→ **DATASET**
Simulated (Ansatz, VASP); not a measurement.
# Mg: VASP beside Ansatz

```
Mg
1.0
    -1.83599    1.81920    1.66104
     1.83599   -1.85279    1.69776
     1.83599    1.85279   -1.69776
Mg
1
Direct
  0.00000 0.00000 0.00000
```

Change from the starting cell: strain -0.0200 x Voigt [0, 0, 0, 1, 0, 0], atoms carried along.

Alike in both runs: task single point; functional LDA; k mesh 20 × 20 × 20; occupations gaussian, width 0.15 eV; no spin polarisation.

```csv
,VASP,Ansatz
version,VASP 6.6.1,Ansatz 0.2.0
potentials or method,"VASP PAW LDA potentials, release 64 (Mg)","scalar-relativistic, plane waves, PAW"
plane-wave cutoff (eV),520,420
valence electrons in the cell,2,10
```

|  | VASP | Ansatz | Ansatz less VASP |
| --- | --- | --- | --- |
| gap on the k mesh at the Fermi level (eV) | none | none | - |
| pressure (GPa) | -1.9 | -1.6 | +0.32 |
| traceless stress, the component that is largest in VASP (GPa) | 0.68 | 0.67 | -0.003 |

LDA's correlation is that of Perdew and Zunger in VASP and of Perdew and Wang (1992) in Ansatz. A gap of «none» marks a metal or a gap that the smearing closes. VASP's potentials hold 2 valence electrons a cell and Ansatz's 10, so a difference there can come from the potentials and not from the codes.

→ **WORK REQUEST**
Copy out the lines above exactly, beginning at the one that contains "Change from the" and ending at the one that contains "0.67 | -0.003 |".

→ **TASK ANSWER**
Change from the starting cell: strain -0.0200 x Voigt [0, 0, 0, 1, 0, 0], atoms carried along.

Alike in both runs: task single point; functional LDA; k mesh 20 × 20 × 20; occupations gaussian, width 0.15 eV; no spin polarisation.

```csv
,VASP,Ansatz
version,VASP 6.6.1,Ansatz 0.2.0
potentials or method,"VASP PAW LDA potentials, release 64 (Mg)","scalar-relativistic, plane waves, PAW"
plane-wave cutoff (eV),520,420
valence electrons in the cell,2,10
```

|  | VASP | Ansatz | Ansatz less VASP |
| --- | --- | --- | --- |
| gap on the k mesh at the Fermi level (eV) | none | none | - |
| pressure (GPa) | -1.9 | -1.6 | +0.32 |
| traceless stress, the component that is largest in VASP (GPa) | 0.68 | 0.67 | -0.003 |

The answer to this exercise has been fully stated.